* [WORK REQUEST]:
Below are some records. Reproduce them exactly from their first line through the line with "Hardware: 1 thread", inclusive.

__________________________________________________
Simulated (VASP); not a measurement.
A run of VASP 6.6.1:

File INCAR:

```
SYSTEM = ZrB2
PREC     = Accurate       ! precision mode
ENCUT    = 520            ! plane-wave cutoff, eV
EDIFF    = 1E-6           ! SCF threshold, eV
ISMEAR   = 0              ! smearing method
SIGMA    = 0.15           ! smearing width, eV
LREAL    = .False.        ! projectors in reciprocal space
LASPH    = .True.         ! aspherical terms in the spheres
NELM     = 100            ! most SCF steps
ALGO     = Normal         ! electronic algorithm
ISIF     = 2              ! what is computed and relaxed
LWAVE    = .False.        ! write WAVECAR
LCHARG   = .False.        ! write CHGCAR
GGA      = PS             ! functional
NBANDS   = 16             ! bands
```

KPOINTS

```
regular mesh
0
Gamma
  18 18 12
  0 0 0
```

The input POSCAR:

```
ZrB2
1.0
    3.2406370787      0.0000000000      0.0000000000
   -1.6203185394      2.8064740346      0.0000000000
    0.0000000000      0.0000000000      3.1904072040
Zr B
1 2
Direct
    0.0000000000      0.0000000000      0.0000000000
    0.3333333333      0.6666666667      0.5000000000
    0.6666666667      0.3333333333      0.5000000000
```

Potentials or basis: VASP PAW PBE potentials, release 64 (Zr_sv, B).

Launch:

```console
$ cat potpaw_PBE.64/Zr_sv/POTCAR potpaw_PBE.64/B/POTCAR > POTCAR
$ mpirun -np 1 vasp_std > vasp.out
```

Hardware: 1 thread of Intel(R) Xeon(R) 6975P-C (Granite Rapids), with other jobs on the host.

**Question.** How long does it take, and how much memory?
__________________________________________________

* [YOUR SOLUTION]:
Simulated (VASP); not a measurement.
A run of VASP 6.6.1:

File INCAR:

```
SYSTEM = ZrB2
PREC     = Accurate       ! precision mode
ENCUT    = 520            ! plane-wave cutoff, eV
EDIFF    = 1E-6           ! SCF threshold, eV
ISMEAR   = 0              ! smearing method
SIGMA    = 0.15           ! smearing width, eV
LREAL    = .False.        ! projectors in reciprocal space
LASPH    = .True.         ! aspherical terms in the spheres
NELM     = 100            ! most SCF steps
ALGO     = Normal         ! electronic algorithm
ISIF     = 2              ! what is computed and relaxed
LWAVE    = .False.        ! write WAVECAR
LCHARG   = .False.        ! write CHGCAR
GGA      = PS             ! functional
NBANDS   = 16             ! bands
```

KPOINTS

```
regular mesh
0
Gamma
  18 18 12
  0 0 0
```

The input POSCAR:

```
ZrB2
1.0
    3.2406370787      0.0000000000      0.0000000000
   -1.6203185394      2.8064740346      0.0000000000
    0.0000000000      0.0000000000      3.1904072040
Zr B
1 2
Direct
    0.0000000000      0.0000000000      0.0000000000
    0.3333333333      0.6666666667      0.5000000000
    0.6666666667      0.3333333333      0.5000000000
```

Potentials or basis: VASP PAW PBE potentials, release 64 (Zr_sv, B).

Launch:

```console
$ cat potpaw_PBE.64/Zr_sv/POTCAR potpaw_PBE.64/B/POTCAR > POTCAR
$ mpirun -np 1 vasp_std > vasp.out
```

Hardware: 1 thread of Intel(R) Xeon(R) 6975P-C (Granite Rapids), with other jobs on the host.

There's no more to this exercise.